======== EXTRACTED ENTRIES ========

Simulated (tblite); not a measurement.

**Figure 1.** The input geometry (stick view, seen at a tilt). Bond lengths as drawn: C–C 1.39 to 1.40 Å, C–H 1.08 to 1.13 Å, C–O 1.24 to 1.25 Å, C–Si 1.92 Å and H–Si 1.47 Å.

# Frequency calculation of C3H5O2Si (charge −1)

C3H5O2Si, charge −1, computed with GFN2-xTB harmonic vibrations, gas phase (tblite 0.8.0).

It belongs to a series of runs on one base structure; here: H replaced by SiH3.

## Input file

========

▶ [REQUIREMENT] An exact reproduction of the data is required. Leave nothing out.

▶ [ANSWER SPACE]
Simulated (tblite); not a measurement.

**Figure 1.** The input geometry (stick view, seen at a tilt). Bond lengths as drawn: C–C 1.39 to 1.40 Å, C–H 1.08 to 1.13 Å, C–O 1.24 to 1.25 Å, C–Si 1.92 Å and H–Si 1.47 Å.

# Frequency calculation of C3H5O2Si (charge −1)

C3H5O2Si, charge −1, computed with GFN2-xTB harmonic vibrations, gas phase (tblite 0.8.0).

It belongs to a series of runs on one base structure; here: H replaced by SiH3.

## Input file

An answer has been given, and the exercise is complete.